▶ **Assigned task**
Would you set down every entry again, exactly as written?

▶

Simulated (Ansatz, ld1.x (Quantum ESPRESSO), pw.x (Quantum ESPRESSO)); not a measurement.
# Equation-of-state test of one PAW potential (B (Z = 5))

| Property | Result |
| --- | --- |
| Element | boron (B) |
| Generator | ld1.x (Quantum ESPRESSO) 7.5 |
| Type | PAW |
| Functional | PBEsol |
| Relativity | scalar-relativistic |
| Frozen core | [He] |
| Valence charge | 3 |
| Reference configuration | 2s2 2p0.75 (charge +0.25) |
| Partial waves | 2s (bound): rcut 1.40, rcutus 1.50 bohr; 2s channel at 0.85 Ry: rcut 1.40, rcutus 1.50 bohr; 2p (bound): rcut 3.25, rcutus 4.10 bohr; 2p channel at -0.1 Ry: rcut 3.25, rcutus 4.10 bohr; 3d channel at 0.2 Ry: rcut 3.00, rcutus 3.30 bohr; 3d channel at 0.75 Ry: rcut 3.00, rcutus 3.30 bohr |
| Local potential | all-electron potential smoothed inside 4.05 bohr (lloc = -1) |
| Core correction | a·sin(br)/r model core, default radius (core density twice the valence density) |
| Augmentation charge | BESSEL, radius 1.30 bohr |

◀

▶ **Written solution**
Simulated (Ansatz, ld1.x (Quantum ESPRESSO), pw.x (Quantum ESPRESSO)); not a measurement.
# Equation-of-state test of one PAW potential (B (Z = 5))

| Property | Result |
| --- | --- |
| Element | boron (B) |
| Generator | ld1.x (Quantum ESPRESSO) 7.5 |
| Type | PAW |
| Functional | PBEsol |
| Relativity | scalar-relativistic |
| Frozen core | [He] |
| Valence charge | 3 |
| Reference configuration | 2s2 2p0.75 (charge +0.25) |
| Partial waves | 2s (bound): rcut 1.40, rcutus 1.50 bohr; 2s channel at 0.85 Ry: rcut 1.40, rcutus 1.50 bohr; 2p (bound): rcut 3.25, rcutus 4.10 bohr; 2p channel at -0.1 Ry: rcut 3.25, rcutus 4.10 bohr; 3d channel at 0.2 Ry: rcut 3.00, rcutus 3.30 bohr; 3d channel at 0.75 Ry: rcut 3.00, rcutus 3.30 bohr |
| Local potential | all-electron potential smoothed inside 4.05 bohr (lloc = -1) |
| Core correction | a·sin(br)/r model core, default radius (core density twice the valence density) |
| Augmentation charge | BESSEL, radius 1.30 bohr |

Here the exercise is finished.